* **Action item**
The entries below contain a line with "Lengths are in" and a line with "- Free energy: -29270.4836". Retype exactly everything from the first down to the second, both included, and nothing else.

*** Opening of Dataset records ***

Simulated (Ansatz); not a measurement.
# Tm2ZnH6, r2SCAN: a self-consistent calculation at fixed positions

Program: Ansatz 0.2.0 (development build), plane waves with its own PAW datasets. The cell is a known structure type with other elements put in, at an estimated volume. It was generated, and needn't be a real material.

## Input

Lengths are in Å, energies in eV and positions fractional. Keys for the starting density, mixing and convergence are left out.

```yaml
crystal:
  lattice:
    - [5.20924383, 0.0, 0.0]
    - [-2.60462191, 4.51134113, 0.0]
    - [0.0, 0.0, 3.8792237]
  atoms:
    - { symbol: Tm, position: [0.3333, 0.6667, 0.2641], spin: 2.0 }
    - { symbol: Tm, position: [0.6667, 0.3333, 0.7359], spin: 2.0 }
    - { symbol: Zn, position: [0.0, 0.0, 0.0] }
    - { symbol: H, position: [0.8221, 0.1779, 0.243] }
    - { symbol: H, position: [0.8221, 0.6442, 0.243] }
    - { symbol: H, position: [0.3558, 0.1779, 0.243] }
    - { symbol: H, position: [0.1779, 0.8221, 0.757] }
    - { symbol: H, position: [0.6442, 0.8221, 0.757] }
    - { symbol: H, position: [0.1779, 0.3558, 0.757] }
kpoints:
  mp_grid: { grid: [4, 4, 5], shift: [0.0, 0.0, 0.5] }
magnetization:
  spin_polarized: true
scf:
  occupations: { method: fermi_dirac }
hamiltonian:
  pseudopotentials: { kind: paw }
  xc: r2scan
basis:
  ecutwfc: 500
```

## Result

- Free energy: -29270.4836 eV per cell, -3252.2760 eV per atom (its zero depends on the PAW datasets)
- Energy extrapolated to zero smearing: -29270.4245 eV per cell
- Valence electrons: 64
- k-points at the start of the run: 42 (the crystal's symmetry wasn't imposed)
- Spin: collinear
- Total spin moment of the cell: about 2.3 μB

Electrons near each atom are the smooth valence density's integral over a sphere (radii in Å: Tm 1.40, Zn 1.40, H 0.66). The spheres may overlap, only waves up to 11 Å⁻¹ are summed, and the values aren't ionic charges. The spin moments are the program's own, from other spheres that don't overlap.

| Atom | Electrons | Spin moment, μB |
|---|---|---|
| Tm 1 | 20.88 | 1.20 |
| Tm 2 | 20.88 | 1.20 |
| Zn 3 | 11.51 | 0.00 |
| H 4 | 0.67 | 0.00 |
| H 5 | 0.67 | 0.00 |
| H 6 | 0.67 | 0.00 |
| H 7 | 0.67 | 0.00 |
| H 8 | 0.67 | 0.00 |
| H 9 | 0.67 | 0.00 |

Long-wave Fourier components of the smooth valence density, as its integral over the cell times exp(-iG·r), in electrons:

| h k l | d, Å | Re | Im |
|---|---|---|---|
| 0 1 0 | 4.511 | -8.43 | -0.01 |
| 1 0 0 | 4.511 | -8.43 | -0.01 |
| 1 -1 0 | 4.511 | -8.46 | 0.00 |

*** Close of Dataset records ***

* **Response box**
Lengths are in Å, energies in eV and positions fractional. Keys for the starting density, mixing and convergence are left out.

```yaml
crystal:
  lattice:
    - [5.20924383, 0.0, 0.0]
    - [-2.60462191, 4.51134113, 0.0]
    - [0.0, 0.0, 3.8792237]
  atoms:
    - { symbol: Tm, position: [0.3333, 0.6667, 0.2641], spin: 2.0 }
    - { symbol: Tm, position: [0.6667, 0.3333, 0.7359], spin: 2.0 }
    - { symbol: Zn, position: [0.0, 0.0, 0.0] }
    - { symbol: H, position: [0.8221, 0.1779, 0.243] }
    - { symbol: H, position: [0.8221, 0.6442, 0.243] }
    - { symbol: H, position: [0.3558, 0.1779, 0.243] }
    - { symbol: H, position: [0.1779, 0.8221, 0.757] }
    - { symbol: H, position: [0.6442, 0.8221, 0.757] }
    - { symbol: H, position: [0.1779, 0.3558, 0.757] }
kpoints:
  mp_grid: { grid: [4, 4, 5], shift: [0.0, 0.0, 0.5] }
magnetization:
  spin_polarized: true
scf:
  occupations: { method: fermi_dirac }
hamiltonian:
  pseudopotentials: { kind: paw }
  xc: r2scan
basis:
  ecutwfc: 500
```

## Result

- Free energy: -29270.4836 eV per cell, -3252.2760 eV per atom (its zero depends on the PAW datasets)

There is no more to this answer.